→ Stored data
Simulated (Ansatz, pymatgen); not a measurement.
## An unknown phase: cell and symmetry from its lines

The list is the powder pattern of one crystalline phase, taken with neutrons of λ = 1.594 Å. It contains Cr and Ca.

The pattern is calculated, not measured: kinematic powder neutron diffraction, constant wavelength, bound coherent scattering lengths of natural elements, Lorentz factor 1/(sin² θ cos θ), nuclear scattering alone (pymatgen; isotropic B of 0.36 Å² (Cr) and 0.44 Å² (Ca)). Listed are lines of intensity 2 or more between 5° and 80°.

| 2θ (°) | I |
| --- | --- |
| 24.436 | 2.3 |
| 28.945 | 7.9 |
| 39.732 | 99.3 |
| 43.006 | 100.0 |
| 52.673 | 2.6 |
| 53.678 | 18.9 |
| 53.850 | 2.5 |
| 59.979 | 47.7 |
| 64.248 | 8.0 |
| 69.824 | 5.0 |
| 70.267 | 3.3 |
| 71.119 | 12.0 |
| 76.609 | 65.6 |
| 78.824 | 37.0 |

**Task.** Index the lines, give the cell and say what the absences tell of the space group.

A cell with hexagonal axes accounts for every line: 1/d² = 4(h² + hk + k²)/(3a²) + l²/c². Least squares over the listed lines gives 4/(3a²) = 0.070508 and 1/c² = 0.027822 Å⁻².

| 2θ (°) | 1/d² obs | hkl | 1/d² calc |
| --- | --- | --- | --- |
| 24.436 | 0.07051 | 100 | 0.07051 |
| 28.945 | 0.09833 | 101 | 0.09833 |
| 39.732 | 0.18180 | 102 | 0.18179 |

→ Assigned task
Your answer must be the data above, copied exactly from its first line through the line containing "the space group.", and nothing more.

→ Result
Simulated (Ansatz, pymatgen); not a measurement.
## An unknown phase: cell and symmetry from its lines

The list is the powder pattern of one crystalline phase, taken with neutrons of λ = 1.594 Å. It contains Cr and Ca.

The pattern is calculated, not measured: kinematic powder neutron diffraction, constant wavelength, bound coherent scattering lengths of natural elements, Lorentz factor 1/(sin² θ cos θ), nuclear scattering alone (pymatgen; isotropic B of 0.36 Å² (Cr) and 0.44 Å² (Ca)). Listed are lines of intensity 2 or more between 5° and 80°.

| 2θ (°) | I |
| --- | --- |
| 24.436 | 2.3 |
| 28.945 | 7.9 |
| 39.732 | 99.3 |
| 43.006 | 100.0 |
| 52.673 | 2.6 |
| 53.678 | 18.9 |
| 53.850 | 2.5 |
| 59.979 | 47.7 |
| 64.248 | 8.0 |
| 69.824 | 5.0 |
| 70.267 | 3.3 |
| 71.119 | 12.0 |
| 76.609 | 65.6 |
| 78.824 | 37.0 |

**Task.** Index the lines, give the cell and say what the absences tell of the space group.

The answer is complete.